EXTRACTED DATA =>
++++++++++

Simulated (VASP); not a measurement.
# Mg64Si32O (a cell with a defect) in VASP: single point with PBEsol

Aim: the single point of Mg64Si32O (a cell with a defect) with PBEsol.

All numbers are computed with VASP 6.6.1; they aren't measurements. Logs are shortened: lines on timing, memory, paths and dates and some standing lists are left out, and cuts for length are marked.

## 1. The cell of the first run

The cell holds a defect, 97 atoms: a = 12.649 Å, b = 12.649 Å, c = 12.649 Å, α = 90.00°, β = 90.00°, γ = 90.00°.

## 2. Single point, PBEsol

++++++++++

ASSIGNMENT => Using the listing above, print every entry exactly.

WRITTEN REPLY =>
Simulated (VASP); not a measurement.
# Mg64Si32O (a cell with a defect) in VASP: single point with PBEsol

Aim: the single point of Mg64Si32O (a cell with a defect) with PBEsol.

All numbers are computed with VASP 6.6.1; they aren't measurements. Logs are shortened: lines on timing, memory, paths and dates and some standing lists are left out, and cuts for length are marked.

## 1. The cell of the first run

The cell holds a defect, 97 atoms: a = 12.649 Å, b = 12.649 Å, c = 12.649 Å, α = 90.00°, β = 90.00°, γ = 90.00°.

## 2. Single point, PBEsol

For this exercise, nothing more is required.